Input data below:

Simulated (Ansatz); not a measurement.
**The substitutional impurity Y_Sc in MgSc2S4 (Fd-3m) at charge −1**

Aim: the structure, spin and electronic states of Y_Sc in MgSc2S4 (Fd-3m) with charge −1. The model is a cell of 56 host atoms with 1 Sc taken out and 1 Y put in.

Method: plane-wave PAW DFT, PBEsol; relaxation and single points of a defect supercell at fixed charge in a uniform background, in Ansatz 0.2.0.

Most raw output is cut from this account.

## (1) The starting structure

End of Input data.

Above are some records; repeat all of them exactly.

Simulated (Ansatz); not a measurement.
**The substitutional impurity Y_Sc in MgSc2S4 (Fd-3m) at charge −1**

Aim: the structure, spin and electronic states of Y_Sc in MgSc2S4 (Fd-3m) with charge −1. The model is a cell of 56 host atoms with 1 Sc taken out and 1 Y put in.

Method: plane-wave PAW DFT, PBEsol; relaxation and single points of a defect supercell at fixed charge in a uniform background, in Ansatz 0.2.0.

Most raw output is cut from this account.

## (1) The starting structure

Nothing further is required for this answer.